#### [Work item]
Going down the listing below, print exactly each line from the one with "The same cell, functional and mesh" up to and including the one with "Numbers of over", and skip the rest.

#### [Data supplied]
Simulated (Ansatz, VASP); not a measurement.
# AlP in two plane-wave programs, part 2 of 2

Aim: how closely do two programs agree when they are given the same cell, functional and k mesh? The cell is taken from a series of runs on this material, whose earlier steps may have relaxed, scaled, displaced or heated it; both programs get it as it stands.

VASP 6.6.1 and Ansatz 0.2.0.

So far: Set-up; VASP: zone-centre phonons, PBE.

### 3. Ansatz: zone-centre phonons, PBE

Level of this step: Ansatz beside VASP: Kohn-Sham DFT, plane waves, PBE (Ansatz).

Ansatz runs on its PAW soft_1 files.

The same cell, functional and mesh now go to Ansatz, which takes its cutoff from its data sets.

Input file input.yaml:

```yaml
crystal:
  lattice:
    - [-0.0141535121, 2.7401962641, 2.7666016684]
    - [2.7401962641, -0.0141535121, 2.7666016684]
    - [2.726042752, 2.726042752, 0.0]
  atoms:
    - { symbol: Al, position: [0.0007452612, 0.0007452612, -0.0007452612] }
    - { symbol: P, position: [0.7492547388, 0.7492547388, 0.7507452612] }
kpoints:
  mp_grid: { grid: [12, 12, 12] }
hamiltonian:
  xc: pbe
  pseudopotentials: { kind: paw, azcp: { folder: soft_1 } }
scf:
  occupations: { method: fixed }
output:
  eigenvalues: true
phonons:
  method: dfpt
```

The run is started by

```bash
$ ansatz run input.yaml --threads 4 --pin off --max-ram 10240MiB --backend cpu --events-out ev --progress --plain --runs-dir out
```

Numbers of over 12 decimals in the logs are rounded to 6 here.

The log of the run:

#### [Expected answer]
The same cell, functional and mesh now go to Ansatz, which takes its cutoff from its data sets.

Input file input.yaml:

```yaml
crystal:
  lattice:
    - [-0.0141535121, 2.7401962641, 2.7666016684]
    - [2.7401962641, -0.0141535121, 2.7666016684]
    - [2.726042752, 2.726042752, 0.0]
  atoms:
    - { symbol: Al, position: [0.0007452612, 0.0007452612, -0.0007452612] }
    - { symbol: P, position: [0.7492547388, 0.7492547388, 0.7507452612] }
kpoints:
  mp_grid: { grid: [12, 12, 12] }
hamiltonian:
  xc: pbe
  pseudopotentials: { kind: paw, azcp: { folder: soft_1 } }
scf:
  occupations: { method: fixed }
output:
  eigenvalues: true
phonons:
  method: dfpt
```

The run is started by

```bash
$ ansatz run input.yaml --threads 4 --pin off --max-ram 10240MiB --backend cpu --events-out ev --progress --plain --runs-dir out
```

Numbers of over 12 decimals in the logs are rounded to 6 here.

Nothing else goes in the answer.